Write out all of the entries below word for word.

------------------------------------
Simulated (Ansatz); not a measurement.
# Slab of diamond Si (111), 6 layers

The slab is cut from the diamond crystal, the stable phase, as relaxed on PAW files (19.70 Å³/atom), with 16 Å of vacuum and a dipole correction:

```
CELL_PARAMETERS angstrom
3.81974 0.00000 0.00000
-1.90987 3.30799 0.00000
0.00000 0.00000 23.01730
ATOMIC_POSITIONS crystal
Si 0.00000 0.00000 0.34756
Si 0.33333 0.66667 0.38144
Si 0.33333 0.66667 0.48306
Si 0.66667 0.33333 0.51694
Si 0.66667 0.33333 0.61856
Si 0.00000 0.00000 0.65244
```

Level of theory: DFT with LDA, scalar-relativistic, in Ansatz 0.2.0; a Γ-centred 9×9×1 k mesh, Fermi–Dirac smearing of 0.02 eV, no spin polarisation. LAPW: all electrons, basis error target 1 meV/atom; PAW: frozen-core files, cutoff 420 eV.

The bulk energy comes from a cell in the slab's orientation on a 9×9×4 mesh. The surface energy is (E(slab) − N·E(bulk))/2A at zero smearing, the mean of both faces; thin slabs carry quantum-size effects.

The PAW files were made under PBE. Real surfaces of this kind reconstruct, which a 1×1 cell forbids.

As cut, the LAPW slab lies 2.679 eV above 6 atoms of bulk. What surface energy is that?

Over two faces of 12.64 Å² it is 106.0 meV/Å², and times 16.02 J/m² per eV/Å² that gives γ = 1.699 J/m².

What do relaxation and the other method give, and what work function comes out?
------------------------------------

_WRITTEN SOLUTION_
Simulated (Ansatz); not a measurement.
# Slab of diamond Si (111), 6 layers

The slab is cut from the diamond crystal, the stable phase, as relaxed on PAW files (19.70 Å³/atom), with 16 Å of vacuum and a dipole correction:

```
CELL_PARAMETERS angstrom
3.81974 0.00000 0.00000
-1.90987 3.30799 0.00000
0.00000 0.00000 23.01730
ATOMIC_POSITIONS crystal
Si 0.00000 0.00000 0.34756
Si 0.33333 0.66667 0.38144
Si 0.33333 0.66667 0.48306
Si 0.66667 0.33333 0.51694
Si 0.66667 0.33333 0.61856
Si 0.00000 0.00000 0.65244
```

Level of theory: DFT with LDA, scalar-relativistic, in Ansatz 0.2.0; a Γ-centred 9×9×1 k mesh, Fermi–Dirac smearing of 0.02 eV, no spin polarisation. LAPW: all electrons, basis error target 1 meV/atom; PAW: frozen-core files, cutoff 420 eV.

The bulk energy comes from a cell in the slab's orientation on a 9×9×4 mesh. The surface energy is (E(slab) − N·E(bulk))/2A at zero smearing, the mean of both faces; thin slabs carry quantum-size effects.

The PAW files were made under PBE. Real surfaces of this kind reconstruct, which a 1×1 cell forbids.

As cut, the LAPW slab lies 2.679 eV above 6 atoms of bulk. What surface energy is that?

Over two faces of 12.64 Å² it is 106.0 meV/Å², and times 16.02 J/m² per eV/Å² that gives γ = 1.699 J/m².

What do relaxation and the other method give, and what work function comes out?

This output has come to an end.